• **Entries shown**
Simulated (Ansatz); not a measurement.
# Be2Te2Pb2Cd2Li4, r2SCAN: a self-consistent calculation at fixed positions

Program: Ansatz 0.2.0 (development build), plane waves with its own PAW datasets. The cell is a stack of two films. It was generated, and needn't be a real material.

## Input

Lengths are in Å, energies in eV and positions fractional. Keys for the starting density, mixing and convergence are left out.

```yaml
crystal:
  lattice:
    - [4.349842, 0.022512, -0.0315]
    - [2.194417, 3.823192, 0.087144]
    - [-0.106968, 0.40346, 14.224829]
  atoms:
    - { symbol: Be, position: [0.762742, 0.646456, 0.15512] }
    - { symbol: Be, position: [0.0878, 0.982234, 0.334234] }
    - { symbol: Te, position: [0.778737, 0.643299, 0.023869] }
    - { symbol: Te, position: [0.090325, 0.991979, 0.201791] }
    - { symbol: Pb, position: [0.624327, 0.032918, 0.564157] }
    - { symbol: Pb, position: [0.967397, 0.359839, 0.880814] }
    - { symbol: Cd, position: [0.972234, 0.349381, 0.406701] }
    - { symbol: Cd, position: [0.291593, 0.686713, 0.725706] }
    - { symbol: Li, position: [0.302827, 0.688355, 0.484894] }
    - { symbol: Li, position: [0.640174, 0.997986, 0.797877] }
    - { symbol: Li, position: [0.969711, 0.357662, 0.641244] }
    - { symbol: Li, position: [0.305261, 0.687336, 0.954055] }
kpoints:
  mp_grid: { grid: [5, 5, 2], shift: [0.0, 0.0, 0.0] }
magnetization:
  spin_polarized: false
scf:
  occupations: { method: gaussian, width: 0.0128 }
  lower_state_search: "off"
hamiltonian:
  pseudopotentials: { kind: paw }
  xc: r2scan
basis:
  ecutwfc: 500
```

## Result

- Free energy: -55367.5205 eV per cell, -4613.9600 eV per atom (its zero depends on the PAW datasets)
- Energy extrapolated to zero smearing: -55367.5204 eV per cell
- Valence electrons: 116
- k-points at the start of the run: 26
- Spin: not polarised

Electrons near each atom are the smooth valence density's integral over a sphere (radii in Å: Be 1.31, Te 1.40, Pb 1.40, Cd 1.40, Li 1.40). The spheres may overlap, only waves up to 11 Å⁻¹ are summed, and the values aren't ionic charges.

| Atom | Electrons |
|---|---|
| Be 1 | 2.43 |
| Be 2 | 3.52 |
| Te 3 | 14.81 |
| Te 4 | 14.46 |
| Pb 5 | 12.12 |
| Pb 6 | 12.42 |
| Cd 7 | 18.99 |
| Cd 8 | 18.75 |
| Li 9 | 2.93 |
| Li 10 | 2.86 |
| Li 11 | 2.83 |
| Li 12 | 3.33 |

• **Work request**
Copy word for word the stretch of entries above from the line that has "6 | 12.42 |" through the line that has "11 | 2.83 |", both ends included, and nothing outside it.

• **Written solution**
| Pb 6 | 12.42 |
| Cd 7 | 18.99 |
| Cd 8 | 18.75 |
| Li 9 | 2.93 |
| Li 10 | 2.86 |
| Li 11 | 2.83 |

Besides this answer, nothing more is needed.